== Supplied records

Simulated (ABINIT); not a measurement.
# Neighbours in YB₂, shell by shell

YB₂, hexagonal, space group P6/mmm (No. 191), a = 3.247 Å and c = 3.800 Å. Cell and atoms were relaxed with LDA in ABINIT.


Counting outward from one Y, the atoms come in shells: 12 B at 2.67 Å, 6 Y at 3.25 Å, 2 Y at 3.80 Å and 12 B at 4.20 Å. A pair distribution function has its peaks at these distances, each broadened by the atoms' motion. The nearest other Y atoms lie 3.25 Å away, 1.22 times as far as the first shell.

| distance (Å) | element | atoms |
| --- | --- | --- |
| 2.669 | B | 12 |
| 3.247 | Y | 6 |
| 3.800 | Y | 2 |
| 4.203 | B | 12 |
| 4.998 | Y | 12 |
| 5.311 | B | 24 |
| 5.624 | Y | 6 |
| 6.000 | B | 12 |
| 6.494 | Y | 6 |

====

** Required action **
Look above for the line with "2.669 | B | 12 |" and the line with "6.000 | B | 12 |"; transcribe both and all lines in between, exactly, and nothing else.

** Task output **
| 2.669 | B | 12 |
| 3.247 | Y | 6 |
| 3.800 | Y | 2 |
| 4.203 | B | 12 |
| 4.998 | Y | 12 |
| 5.311 | B | 24 |
| 5.624 | Y | 6 |
| 6.000 | B | 12 |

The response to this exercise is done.